- GIVEN RECORDS
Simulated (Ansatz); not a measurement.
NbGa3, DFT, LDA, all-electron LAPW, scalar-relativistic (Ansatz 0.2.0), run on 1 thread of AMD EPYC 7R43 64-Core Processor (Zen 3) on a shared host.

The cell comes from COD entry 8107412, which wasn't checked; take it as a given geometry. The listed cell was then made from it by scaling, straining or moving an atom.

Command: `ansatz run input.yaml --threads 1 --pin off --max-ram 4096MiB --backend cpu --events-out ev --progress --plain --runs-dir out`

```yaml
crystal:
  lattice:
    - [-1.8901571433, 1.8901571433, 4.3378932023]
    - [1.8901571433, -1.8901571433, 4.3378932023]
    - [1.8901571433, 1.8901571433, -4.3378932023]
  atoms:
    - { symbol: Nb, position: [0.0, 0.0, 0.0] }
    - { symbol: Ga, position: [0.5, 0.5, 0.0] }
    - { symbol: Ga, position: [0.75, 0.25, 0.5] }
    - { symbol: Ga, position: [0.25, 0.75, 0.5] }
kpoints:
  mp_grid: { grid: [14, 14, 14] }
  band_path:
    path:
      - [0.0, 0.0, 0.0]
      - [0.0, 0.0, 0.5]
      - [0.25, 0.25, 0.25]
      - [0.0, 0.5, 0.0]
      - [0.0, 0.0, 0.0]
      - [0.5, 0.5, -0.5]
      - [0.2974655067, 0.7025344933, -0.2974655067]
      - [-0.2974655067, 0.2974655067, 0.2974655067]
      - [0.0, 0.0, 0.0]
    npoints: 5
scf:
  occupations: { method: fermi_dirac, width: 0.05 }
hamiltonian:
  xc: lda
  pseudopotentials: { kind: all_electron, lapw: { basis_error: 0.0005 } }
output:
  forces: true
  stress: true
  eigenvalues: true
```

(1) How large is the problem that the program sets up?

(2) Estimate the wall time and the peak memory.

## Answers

- REQUIREMENT
Please print exactly what appears from the first line of the data through the line with "(2) Estimate the", including both of those lines and nothing past them.

- ANSWER BOX
Simulated (Ansatz); not a measurement.
NbGa3, DFT, LDA, all-electron LAPW, scalar-relativistic (Ansatz 0.2.0), run on 1 thread of AMD EPYC 7R43 64-Core Processor (Zen 3) on a shared host.

The cell comes from COD entry 8107412, which wasn't checked; take it as a given geometry. The listed cell was then made from it by scaling, straining or moving an atom.

Command: `ansatz run input.yaml --threads 1 --pin off --max-ram 4096MiB --backend cpu --events-out ev --progress --plain --runs-dir out`

```yaml
crystal:
  lattice:
    - [-1.8901571433, 1.8901571433, 4.3378932023]
    - [1.8901571433, -1.8901571433, 4.3378932023]
    - [1.8901571433, 1.8901571433, -4.3378932023]
  atoms:
    - { symbol: Nb, position: [0.0, 0.0, 0.0] }
    - { symbol: Ga, position: [0.5, 0.5, 0.0] }
    - { symbol: Ga, position: [0.75, 0.25, 0.5] }
    - { symbol: Ga, position: [0.25, 0.75, 0.5] }
kpoints:
  mp_grid: { grid: [14, 14, 14] }
  band_path:
    path:
      - [0.0, 0.0, 0.0]
      - [0.0, 0.0, 0.5]
      - [0.25, 0.25, 0.25]
      - [0.0, 0.5, 0.0]
      - [0.0, 0.0, 0.0]
      - [0.5, 0.5, -0.5]
      - [0.2974655067, 0.7025344933, -0.2974655067]
      - [-0.2974655067, 0.2974655067, 0.2974655067]
      - [0.0, 0.0, 0.0]
    npoints: 5
scf:
  occupations: { method: fermi_dirac, width: 0.05 }
hamiltonian:
  xc: lda
  pseudopotentials: { kind: all_electron, lapw: { basis_error: 0.0005 } }
output:
  forces: true
  stress: true
  eigenvalues: true
```

(1) How large is the problem that the program sets up?

(2) Estimate the wall time and the peak memory.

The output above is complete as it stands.